* [ASSIGNED TASK]: For this exercise, please reproduce the records below word for word, from the first line through the line with "## Optical response of RbBr".

==== SOURCE MATERIAL ====

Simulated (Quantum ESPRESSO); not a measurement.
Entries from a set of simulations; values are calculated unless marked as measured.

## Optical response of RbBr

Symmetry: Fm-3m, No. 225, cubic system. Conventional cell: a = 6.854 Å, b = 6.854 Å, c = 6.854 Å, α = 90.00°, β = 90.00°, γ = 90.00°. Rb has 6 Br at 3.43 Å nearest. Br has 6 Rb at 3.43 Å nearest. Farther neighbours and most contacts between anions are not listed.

====

* [TASK OUTPUT]:
Simulated (Quantum ESPRESSO); not a measurement.
Entries from a set of simulations; values are calculated unless marked as measured.

## Optical response of RbBr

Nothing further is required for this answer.